## WORK INSTRUCTION:
From the data below, set down exactly the lines between the one holding "## Worked sum: formation" and the one holding "This concerns the", inclusive, and no others.

## RECORDED DATA:
§

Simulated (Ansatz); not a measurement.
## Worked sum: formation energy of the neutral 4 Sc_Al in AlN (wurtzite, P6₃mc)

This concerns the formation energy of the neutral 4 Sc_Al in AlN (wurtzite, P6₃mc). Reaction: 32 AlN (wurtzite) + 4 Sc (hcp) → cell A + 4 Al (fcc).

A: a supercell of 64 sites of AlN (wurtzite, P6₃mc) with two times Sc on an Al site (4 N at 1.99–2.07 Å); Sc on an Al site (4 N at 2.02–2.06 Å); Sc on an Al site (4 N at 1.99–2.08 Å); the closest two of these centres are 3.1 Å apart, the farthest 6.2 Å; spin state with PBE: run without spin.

§

## ANSWER SECTION:
## Worked sum: formation energy of the neutral 4 Sc_Al in AlN (wurtzite, P6₃mc)

This concerns the formation energy of the neutral 4 Sc_Al in AlN (wurtzite, P6₃mc). Reaction: 32 AlN (wurtzite) + 4 Sc (hcp) → cell A + 4 Al (fcc).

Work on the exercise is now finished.